**Data extract**:
..............................

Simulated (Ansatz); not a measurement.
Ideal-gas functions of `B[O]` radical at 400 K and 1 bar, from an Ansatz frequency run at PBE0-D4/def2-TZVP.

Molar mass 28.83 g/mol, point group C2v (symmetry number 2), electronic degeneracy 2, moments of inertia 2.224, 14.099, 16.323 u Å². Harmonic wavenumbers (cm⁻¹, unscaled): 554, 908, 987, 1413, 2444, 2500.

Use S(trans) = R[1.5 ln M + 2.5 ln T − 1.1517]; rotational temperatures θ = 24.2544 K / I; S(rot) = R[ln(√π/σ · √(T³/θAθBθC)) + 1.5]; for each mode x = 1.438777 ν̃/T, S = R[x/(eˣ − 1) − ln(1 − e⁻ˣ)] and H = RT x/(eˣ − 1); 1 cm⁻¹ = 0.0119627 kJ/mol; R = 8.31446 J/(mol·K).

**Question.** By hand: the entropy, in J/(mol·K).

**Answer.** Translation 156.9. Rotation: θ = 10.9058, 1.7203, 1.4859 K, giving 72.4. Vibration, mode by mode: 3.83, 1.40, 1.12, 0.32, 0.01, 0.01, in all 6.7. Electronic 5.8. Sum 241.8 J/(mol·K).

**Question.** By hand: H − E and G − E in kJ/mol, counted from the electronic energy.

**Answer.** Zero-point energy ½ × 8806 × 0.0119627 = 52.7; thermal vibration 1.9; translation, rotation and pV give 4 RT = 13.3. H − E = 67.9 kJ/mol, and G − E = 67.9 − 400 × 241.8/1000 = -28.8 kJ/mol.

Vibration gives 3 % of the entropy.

..............................

**Activity**: Look through the entries above and quote exactly the lines from the line with "Use S(trans) = R[1.5" to the line with "241.8/1000 = -28.8 kJ/mol.", counting both of those lines.

**Response**:
Use S(trans) = R[1.5 ln M + 2.5 ln T − 1.1517]; rotational temperatures θ = 24.2544 K / I; S(rot) = R[ln(√π/σ · √(T³/θAθBθC)) + 1.5]; for each mode x = 1.438777 ν̃/T, S = R[x/(eˣ − 1) − ln(1 − e⁻ˣ)] and H = RT x/(eˣ − 1); 1 cm⁻¹ = 0.0119627 kJ/mol; R = 8.31446 J/(mol·K).

**Question.** By hand: the entropy, in J/(mol·K).

**Answer.** Translation 156.9. Rotation: θ = 10.9058, 1.7203, 1.4859 K, giving 72.4. Vibration, mode by mode: 3.83, 1.40, 1.12, 0.32, 0.01, 0.01, in all 6.7. Electronic 5.8. Sum 241.8 J/(mol·K).

**Question.** By hand: H − E and G − E in kJ/mol, counted from the electronic energy.

**Answer.** Zero-point energy ½ × 8806 × 0.0119627 = 52.7; thermal vibration 1.9; translation, rotation and pV give 4 RT = 13.3. H − E = 67.9 kJ/mol, and G − E = 67.9 − 400 × 241.8/1000 = -28.8 kJ/mol.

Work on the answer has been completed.